* **WORK TASK**: Return the following from the records below: each line, word for word, starting with the line that contains "Q: Estimate the" and going on through the line that contains "A: (c) biaxial", with nothing outside that range.

====== GIVEN ENTRIES ======

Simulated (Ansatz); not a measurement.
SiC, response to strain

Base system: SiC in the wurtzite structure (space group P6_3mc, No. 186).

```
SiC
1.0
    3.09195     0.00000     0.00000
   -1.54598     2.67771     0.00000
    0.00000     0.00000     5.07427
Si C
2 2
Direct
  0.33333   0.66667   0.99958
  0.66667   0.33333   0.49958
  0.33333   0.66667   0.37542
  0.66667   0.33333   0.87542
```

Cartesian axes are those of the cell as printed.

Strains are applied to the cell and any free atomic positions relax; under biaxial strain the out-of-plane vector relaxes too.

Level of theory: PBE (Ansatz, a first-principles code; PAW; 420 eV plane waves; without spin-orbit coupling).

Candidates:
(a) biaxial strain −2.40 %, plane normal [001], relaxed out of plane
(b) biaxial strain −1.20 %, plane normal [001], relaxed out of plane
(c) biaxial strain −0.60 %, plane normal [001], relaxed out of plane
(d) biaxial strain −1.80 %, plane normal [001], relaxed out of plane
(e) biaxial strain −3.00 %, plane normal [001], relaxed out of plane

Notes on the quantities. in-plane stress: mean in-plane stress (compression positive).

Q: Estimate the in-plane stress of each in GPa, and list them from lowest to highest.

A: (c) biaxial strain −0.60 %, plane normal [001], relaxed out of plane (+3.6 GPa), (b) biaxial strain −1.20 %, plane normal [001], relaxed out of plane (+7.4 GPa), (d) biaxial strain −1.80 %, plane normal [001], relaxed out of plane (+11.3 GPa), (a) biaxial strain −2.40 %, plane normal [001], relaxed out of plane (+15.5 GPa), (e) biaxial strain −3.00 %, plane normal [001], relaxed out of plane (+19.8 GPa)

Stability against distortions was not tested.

======

* **EXPECTED ANSWER**:
Q: Estimate the in-plane stress of each in GPa, and list them from lowest to highest.

A: (c) biaxial strain −0.60 %, plane normal [001], relaxed out of plane (+3.6 GPa), (b) biaxial strain −1.20 %, plane normal [001], relaxed out of plane (+7.4 GPa), (d) biaxial strain −1.80 %, plane normal [001], relaxed out of plane (+11.3 GPa), (a) biaxial strain −2.40 %, plane normal [001], relaxed out of plane (+15.5 GPa), (e) biaxial strain −3.00 %, plane normal [001], relaxed out of plane (+19.8 GPa)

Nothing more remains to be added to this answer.